Every line from the first in the listing below to the line containing "Structure: PbI₂ (started" is to be repeated exactly, and no line past it.

Available data —
*** Begin section ***
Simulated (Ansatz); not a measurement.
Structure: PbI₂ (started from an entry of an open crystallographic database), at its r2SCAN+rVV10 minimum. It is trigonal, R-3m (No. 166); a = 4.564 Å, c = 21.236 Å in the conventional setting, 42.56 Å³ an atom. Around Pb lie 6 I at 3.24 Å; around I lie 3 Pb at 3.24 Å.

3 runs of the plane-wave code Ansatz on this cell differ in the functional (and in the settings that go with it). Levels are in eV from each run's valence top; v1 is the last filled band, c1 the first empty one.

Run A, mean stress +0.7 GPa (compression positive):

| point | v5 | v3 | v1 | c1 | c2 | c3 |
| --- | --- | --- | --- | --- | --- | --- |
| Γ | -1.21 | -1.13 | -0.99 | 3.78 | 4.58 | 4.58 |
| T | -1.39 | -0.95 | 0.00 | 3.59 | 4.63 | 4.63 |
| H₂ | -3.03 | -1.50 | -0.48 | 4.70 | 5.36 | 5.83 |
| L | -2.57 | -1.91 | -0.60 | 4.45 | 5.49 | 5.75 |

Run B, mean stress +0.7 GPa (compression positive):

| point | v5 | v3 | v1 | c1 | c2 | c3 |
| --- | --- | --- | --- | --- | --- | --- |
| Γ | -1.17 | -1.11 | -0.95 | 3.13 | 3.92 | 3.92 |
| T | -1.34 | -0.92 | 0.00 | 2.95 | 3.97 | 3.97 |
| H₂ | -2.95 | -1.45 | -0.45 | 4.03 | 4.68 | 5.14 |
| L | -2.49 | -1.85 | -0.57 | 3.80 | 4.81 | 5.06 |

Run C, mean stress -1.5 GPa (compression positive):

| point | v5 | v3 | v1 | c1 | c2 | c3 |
*** End section ***

Answer box —
Simulated (Ansatz); not a measurement.
Structure: PbI₂ (started from an entry of an open crystallographic database), at its r2SCAN+rVV10 minimum. It is trigonal, R-3m (No. 166); a = 4.564 Å, c = 21.236 Å in the conventional setting, 42.56 Å³ an atom. Around Pb lie 6 I at 3.24 Å; around I lie 3 Pb at 3.24 Å.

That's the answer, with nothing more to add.